** Available data **
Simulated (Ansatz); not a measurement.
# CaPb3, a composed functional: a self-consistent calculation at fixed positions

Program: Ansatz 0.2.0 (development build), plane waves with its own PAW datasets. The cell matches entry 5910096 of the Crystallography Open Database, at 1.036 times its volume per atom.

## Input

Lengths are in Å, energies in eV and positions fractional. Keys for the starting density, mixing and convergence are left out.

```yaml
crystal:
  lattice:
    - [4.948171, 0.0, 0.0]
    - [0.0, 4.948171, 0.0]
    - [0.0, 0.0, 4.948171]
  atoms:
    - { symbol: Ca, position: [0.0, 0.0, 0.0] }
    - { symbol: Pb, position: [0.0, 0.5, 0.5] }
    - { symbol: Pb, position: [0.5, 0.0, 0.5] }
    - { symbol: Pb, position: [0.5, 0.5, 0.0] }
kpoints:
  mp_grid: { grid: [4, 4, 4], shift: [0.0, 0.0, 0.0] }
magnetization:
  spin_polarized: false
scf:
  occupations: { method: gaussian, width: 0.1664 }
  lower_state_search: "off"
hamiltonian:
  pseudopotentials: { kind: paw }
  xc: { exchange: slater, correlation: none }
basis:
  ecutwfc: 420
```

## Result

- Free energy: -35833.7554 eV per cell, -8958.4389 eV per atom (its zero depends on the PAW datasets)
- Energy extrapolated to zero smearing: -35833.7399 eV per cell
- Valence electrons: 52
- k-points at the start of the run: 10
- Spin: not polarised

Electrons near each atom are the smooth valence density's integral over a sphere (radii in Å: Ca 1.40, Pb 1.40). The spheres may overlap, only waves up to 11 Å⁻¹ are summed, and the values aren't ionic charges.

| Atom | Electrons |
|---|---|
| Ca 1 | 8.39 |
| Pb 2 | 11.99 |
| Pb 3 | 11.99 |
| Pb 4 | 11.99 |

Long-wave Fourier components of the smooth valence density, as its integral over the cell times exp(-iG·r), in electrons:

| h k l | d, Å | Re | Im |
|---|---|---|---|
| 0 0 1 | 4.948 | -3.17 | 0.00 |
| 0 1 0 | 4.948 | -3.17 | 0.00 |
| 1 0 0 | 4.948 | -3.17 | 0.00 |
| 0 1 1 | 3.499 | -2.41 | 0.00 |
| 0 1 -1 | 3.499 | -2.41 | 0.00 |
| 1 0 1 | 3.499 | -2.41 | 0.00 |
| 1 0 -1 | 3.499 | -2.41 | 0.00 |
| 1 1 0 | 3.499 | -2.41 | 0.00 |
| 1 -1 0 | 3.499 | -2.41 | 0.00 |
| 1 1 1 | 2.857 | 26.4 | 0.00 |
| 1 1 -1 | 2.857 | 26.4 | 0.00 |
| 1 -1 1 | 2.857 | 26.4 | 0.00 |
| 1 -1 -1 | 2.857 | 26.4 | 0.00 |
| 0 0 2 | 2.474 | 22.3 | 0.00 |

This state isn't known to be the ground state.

** Required action **
Only the lines from the beginning of the entries through the line bearing "- k-points at the start of the run: 10" should be returned, each exactly as written.

** Task solution **
Simulated (Ansatz); not a measurement.
# CaPb3, a composed functional: a self-consistent calculation at fixed positions

Program: Ansatz 0.2.0 (development build), plane waves with its own PAW datasets. The cell matches entry 5910096 of the Crystallography Open Database, at 1.036 times its volume per atom.

## Input

Lengths are in Å, energies in eV and positions fractional. Keys for the starting density, mixing and convergence are left out.

```yaml
crystal:
  lattice:
    - [4.948171, 0.0, 0.0]
    - [0.0, 4.948171, 0.0]
    - [0.0, 0.0, 4.948171]
  atoms:
    - { symbol: Ca, position: [0.0, 0.0, 0.0] }
    - { symbol: Pb, position: [0.0, 0.5, 0.5] }
    - { symbol: Pb, position: [0.5, 0.0, 0.5] }
    - { symbol: Pb, position: [0.5, 0.5, 0.0] }
kpoints:
  mp_grid: { grid: [4, 4, 4], shift: [0.0, 0.0, 0.0] }
magnetization:
  spin_polarized: false
scf:
  occupations: { method: gaussian, width: 0.1664 }
  lower_state_search: "off"
hamiltonian:
  pseudopotentials: { kind: paw }
  xc: { exchange: slater, correlation: none }
basis:
  ecutwfc: 420
```

## Result

- Free energy: -35833.7554 eV per cell, -8958.4389 eV per atom (its zero depends on the PAW datasets)
- Energy extrapolated to zero smearing: -35833.7399 eV per cell
- Valence electrons: 52
- k-points at the start of the run: 10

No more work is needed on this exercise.